_Given records_:
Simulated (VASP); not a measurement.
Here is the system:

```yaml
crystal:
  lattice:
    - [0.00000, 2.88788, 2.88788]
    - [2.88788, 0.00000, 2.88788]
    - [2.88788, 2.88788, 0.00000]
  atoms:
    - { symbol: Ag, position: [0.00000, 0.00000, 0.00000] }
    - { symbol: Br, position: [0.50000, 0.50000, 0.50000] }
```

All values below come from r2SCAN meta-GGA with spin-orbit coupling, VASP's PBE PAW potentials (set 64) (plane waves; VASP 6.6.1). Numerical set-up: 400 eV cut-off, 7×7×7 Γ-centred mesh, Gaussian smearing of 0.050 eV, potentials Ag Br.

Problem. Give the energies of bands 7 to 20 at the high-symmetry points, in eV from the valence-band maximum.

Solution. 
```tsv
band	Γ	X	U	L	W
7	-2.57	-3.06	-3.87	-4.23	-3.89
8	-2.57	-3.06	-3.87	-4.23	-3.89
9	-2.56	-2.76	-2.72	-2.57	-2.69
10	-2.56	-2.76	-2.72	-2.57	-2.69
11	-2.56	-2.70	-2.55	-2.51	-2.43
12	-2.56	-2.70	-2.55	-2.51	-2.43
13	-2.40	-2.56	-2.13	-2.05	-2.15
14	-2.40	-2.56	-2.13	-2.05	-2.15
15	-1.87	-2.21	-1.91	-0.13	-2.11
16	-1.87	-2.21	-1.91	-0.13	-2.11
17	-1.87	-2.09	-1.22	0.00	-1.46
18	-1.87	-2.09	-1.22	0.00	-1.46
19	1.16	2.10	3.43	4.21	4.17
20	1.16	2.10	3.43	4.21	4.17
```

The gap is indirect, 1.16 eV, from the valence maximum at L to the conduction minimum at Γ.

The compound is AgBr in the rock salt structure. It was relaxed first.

_Brief_: Exactly as they stand, set down the lines from the top of the data through the line with "The gap is indirect, 1.16".

_Result_:
Simulated (VASP); not a measurement.
Here is the system:

```yaml
crystal:
  lattice:
    - [0.00000, 2.88788, 2.88788]
    - [2.88788, 0.00000, 2.88788]
    - [2.88788, 2.88788, 0.00000]
  atoms:
    - { symbol: Ag, position: [0.00000, 0.00000, 0.00000] }
    - { symbol: Br, position: [0.50000, 0.50000, 0.50000] }
```

All values below come from r2SCAN meta-GGA with spin-orbit coupling, VASP's PBE PAW potentials (set 64) (plane waves; VASP 6.6.1). Numerical set-up: 400 eV cut-off, 7×7×7 Γ-centred mesh, Gaussian smearing of 0.050 eV, potentials Ag Br.

Problem. Give the energies of bands 7 to 20 at the high-symmetry points, in eV from the valence-band maximum.

Solution. 
```tsv
band	Γ	X	U	L	W
7	-2.57	-3.06	-3.87	-4.23	-3.89
8	-2.57	-3.06	-3.87	-4.23	-3.89
9	-2.56	-2.76	-2.72	-2.57	-2.69
10	-2.56	-2.76	-2.72	-2.57	-2.69
11	-2.56	-2.70	-2.55	-2.51	-2.43
12	-2.56	-2.70	-2.55	-2.51	-2.43
13	-2.40	-2.56	-2.13	-2.05	-2.15
14	-2.40	-2.56	-2.13	-2.05	-2.15
15	-1.87	-2.21	-1.91	-0.13	-2.11
16	-1.87	-2.21	-1.91	-0.13	-2.11
17	-1.87	-2.09	-1.22	0.00	-1.46
18	-1.87	-2.09	-1.22	0.00	-1.46
19	1.16	2.10	3.43	4.21	4.17
20	1.16	2.10	3.43	4.21	4.17
```

The gap is indirect, 1.16 eV, from the valence maximum at L to the conduction minimum at Γ.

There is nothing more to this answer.